Supplied data.
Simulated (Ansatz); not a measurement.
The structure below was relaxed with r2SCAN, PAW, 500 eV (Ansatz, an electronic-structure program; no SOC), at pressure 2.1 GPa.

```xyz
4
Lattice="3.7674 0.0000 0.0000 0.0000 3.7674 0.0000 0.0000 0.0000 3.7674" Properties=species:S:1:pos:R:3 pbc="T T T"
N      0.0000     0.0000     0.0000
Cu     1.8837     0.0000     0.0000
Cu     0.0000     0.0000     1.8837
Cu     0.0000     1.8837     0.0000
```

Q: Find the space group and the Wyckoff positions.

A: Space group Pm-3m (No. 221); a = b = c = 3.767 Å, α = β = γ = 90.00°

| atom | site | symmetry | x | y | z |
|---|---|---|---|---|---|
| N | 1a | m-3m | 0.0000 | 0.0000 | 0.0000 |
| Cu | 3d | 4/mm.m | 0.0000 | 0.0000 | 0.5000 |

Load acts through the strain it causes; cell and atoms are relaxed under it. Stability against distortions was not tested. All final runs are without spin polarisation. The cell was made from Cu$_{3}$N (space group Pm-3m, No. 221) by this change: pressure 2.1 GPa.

Work order. In the listing above, locate the line containing "0.0000 | 0.0000 | 0.0000 |" and the line containing "0.0000 | 0.5000 |". Extract those two lines and every line between them, exactly as written, and only those.

Response.
| N | 1a | m-3m | 0.0000 | 0.0000 | 0.0000 |
| Cu | 3d | 4/mm.m | 0.0000 | 0.0000 | 0.5000 |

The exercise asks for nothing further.